Segment Open

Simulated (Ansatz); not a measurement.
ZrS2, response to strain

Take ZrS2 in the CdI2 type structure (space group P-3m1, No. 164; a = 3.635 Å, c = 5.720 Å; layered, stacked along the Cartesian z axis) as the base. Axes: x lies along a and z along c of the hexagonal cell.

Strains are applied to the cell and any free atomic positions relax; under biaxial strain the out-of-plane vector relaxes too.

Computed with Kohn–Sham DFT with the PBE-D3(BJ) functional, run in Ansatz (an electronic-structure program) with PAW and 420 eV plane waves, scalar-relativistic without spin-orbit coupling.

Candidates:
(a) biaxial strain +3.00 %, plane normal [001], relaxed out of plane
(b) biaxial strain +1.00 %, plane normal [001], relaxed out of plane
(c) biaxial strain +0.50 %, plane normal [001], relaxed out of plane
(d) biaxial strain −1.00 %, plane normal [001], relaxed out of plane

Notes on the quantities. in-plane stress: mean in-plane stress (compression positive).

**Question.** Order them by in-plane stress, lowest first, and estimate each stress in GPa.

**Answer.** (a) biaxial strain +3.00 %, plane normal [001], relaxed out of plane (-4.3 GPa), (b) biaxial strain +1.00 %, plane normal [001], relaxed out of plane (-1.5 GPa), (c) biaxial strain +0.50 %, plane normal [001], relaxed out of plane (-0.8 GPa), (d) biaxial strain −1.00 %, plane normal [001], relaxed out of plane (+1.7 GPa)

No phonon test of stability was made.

Segment Closed

**WORK INSTRUCTION**
What should be returned is the run of lines from the first line of the material through the line containing "Notes on the", exact and inclusive, and nothing else.

**WRITTEN ANSWER**
Simulated (Ansatz); not a measurement.
ZrS2, response to strain

Take ZrS2 in the CdI2 type structure (space group P-3m1, No. 164; a = 3.635 Å, c = 5.720 Å; layered, stacked along the Cartesian z axis) as the base. Axes: x lies along a and z along c of the hexagonal cell.

Strains are applied to the cell and any free atomic positions relax; under biaxial strain the out-of-plane vector relaxes too.

Computed with Kohn–Sham DFT with the PBE-D3(BJ) functional, run in Ansatz (an electronic-structure program) with PAW and 420 eV plane waves, scalar-relativistic without spin-orbit coupling.

Candidates:
(a) biaxial strain +3.00 %, plane normal [001], relaxed out of plane
(b) biaxial strain +1.00 %, plane normal [001], relaxed out of plane
(c) biaxial strain +0.50 %, plane normal [001], relaxed out of plane
(d) biaxial strain −1.00 %, plane normal [001], relaxed out of plane

Notes on the quantities. in-plane stress: mean in-plane stress (compression positive).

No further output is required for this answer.